━━━━

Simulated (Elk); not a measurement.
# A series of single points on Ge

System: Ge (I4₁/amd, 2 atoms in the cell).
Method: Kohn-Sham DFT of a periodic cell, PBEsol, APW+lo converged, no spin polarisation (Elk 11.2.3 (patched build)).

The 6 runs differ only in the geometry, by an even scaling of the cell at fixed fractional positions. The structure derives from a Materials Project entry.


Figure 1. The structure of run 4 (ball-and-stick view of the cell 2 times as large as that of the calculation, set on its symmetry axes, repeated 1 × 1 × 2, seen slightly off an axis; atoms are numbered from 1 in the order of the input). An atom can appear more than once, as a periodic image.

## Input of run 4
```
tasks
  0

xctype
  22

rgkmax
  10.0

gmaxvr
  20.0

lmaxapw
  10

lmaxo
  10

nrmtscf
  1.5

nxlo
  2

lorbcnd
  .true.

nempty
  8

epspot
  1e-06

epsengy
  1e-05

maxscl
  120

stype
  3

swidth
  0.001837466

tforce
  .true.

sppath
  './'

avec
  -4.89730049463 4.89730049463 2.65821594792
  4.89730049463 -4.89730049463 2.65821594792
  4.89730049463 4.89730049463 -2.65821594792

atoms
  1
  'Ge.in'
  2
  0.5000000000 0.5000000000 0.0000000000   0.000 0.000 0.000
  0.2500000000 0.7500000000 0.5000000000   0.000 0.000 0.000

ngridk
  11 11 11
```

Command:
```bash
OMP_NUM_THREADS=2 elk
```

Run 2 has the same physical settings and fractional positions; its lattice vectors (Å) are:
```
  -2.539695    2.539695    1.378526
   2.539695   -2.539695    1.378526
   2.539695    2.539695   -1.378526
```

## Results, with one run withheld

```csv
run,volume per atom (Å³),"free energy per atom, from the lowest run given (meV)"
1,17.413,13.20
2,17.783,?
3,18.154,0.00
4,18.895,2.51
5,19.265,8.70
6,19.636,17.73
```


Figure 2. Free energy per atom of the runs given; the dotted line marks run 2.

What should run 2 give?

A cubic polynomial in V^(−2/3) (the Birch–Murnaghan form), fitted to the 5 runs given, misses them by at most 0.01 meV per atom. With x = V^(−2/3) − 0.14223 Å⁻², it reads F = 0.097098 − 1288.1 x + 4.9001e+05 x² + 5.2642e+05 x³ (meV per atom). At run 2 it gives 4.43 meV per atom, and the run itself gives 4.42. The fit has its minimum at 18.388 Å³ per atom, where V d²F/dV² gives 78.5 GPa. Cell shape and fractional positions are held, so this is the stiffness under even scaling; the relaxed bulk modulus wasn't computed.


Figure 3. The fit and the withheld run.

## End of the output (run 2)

━━━━

**ASSIGNED TASK:**
Beginning at the top of the entries above, output each line exactly, and end with the line in which "The 6 runs differ" appears.

**ANSWER AREA:**
Simulated (Elk); not a measurement.
# A series of single points on Ge

System: Ge (I4₁/amd, 2 atoms in the cell).
Method: Kohn-Sham DFT of a periodic cell, PBEsol, APW+lo converged, no spin polarisation (Elk 11.2.3 (patched build)).

The 6 runs differ only in the geometry, by an even scaling of the cell at fixed fractional positions. The structure derives from a Materials Project entry.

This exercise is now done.